● **Action item**
Output, word for word, the lines of this listing that fall between the line with "What does the calculation give for the shortest" and the line with "The shortest interatomic distance is", counting both of those lines, and no others.

● **Information**
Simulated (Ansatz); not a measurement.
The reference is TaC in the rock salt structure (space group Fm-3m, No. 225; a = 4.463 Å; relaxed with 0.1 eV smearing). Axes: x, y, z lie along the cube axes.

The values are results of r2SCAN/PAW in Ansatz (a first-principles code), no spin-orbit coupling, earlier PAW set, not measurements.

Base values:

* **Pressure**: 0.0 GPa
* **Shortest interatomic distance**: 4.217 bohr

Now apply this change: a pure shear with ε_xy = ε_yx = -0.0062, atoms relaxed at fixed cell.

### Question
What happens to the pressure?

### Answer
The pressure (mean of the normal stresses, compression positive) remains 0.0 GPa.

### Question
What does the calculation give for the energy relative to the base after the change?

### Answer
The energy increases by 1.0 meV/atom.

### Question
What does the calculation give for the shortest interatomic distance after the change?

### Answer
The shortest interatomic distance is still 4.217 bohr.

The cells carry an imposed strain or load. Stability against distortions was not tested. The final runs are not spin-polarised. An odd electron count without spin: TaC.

● **Reply**
What does the calculation give for the shortest interatomic distance after the change?

### Answer
The shortest interatomic distance is still 4.217 bohr.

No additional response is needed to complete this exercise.